Required action
Output exactly the lines that run from the top of the entries to the line holding "All values below", including both of those lines.

Extracted material
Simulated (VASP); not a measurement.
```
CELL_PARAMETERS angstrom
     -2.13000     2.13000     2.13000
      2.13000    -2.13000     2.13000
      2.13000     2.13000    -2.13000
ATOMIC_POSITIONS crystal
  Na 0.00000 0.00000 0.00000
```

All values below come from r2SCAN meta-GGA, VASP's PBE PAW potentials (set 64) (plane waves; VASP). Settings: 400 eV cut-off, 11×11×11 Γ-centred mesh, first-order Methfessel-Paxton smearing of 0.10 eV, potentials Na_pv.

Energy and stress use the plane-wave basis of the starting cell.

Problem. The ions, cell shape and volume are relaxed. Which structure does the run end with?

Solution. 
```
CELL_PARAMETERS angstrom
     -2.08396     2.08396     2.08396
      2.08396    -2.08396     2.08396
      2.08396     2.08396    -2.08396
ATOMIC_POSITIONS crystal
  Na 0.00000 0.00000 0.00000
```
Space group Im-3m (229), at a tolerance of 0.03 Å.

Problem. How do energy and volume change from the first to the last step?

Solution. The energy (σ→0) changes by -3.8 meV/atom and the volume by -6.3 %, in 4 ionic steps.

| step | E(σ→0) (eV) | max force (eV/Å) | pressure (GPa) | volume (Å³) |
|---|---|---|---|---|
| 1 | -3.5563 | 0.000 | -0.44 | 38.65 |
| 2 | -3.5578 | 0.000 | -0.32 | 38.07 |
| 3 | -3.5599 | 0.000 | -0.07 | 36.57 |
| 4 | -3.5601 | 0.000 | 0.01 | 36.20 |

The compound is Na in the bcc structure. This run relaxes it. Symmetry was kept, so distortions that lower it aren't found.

Answer space
Simulated (VASP); not a measurement.
```
CELL_PARAMETERS angstrom
     -2.13000     2.13000     2.13000
      2.13000    -2.13000     2.13000
      2.13000     2.13000    -2.13000
ATOMIC_POSITIONS crystal
  Na 0.00000 0.00000 0.00000
```

All values below come from r2SCAN meta-GGA, VASP's PBE PAW potentials (set 64) (plane waves; VASP). Settings: 400 eV cut-off, 11×11×11 Γ-centred mesh, first-order Methfessel-Paxton smearing of 0.10 eV, potentials Na_pv.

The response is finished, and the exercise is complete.